SUPPLIED MATERIAL -
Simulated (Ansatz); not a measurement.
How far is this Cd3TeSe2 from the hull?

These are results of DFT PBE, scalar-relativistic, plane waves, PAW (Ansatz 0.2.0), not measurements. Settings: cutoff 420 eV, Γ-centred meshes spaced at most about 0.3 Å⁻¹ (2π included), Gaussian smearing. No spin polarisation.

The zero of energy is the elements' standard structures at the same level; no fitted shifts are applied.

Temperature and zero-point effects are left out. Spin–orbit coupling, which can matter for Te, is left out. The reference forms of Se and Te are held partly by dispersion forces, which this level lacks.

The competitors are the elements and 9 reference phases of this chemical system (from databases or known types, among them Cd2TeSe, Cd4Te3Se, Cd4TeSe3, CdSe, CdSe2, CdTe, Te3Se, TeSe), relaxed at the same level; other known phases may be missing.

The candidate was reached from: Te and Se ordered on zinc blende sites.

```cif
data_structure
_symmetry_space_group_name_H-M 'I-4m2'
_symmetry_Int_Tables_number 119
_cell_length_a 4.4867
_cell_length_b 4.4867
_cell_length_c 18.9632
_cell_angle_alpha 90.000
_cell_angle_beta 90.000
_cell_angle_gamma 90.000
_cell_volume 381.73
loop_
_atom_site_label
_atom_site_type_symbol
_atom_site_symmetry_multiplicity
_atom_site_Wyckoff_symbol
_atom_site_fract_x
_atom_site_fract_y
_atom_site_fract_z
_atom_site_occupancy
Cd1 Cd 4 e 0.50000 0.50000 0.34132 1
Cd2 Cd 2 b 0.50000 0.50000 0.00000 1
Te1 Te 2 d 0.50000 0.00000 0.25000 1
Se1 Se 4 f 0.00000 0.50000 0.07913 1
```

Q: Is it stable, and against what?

ASSIGNMENT -
The reply should hold only the lines of the listing above starting at the line containing "How far is this Cd3TeSe2 from the hull?" and ending at the line containing "The zero of", exactly as written.

RESULT -
How far is this Cd3TeSe2 from the hull?

These are results of DFT PBE, scalar-relativistic, plane waves, PAW (Ansatz 0.2.0), not measurements. Settings: cutoff 420 eV, Γ-centred meshes spaced at most about 0.3 Å⁻¹ (2π included), Gaussian smearing. No spin polarisation.

The zero of energy is the elements' standard structures at the same level; no fitted shifts are applied.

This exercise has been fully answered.